ASSIGNED TASK:
Exact copies of all the records are the expected output.

---- DATA EXCERPTS
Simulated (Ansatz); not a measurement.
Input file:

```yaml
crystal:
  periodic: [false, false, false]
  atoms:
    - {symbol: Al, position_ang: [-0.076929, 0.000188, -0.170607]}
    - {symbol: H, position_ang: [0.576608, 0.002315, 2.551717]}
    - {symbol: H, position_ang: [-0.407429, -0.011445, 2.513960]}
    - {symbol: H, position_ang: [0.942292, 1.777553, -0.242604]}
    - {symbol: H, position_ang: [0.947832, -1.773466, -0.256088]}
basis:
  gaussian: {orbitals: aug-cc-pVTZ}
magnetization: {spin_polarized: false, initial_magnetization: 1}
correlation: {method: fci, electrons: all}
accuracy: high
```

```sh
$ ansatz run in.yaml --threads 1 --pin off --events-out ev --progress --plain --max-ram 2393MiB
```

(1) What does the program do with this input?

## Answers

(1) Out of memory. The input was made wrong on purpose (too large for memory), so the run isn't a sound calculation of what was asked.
--------

RESPONSE BOX:
Simulated (Ansatz); not a measurement.
Input file:

```yaml
crystal:
  periodic: [false, false, false]
  atoms:
    - {symbol: Al, position_ang: [-0.076929, 0.000188, -0.170607]}
    - {symbol: H, position_ang: [0.576608, 0.002315, 2.551717]}
    - {symbol: H, position_ang: [-0.407429, -0.011445, 2.513960]}
    - {symbol: H, position_ang: [0.942292, 1.777553, -0.242604]}
    - {symbol: H, position_ang: [0.947832, -1.773466, -0.256088]}
basis:
  gaussian: {orbitals: aug-cc-pVTZ}
magnetization: {spin_polarized: false, initial_magnetization: 1}
correlation: {method: fci, electrons: all}
accuracy: high
```

```sh
$ ansatz run in.yaml --threads 1 --pin off --events-out ev --progress --plain --max-ram 2393MiB
```

(1) What does the program do with this input?

## Answers

(1) Out of memory. The input was made wrong on purpose (too large for memory), so the run isn't a sound calculation of what was asked.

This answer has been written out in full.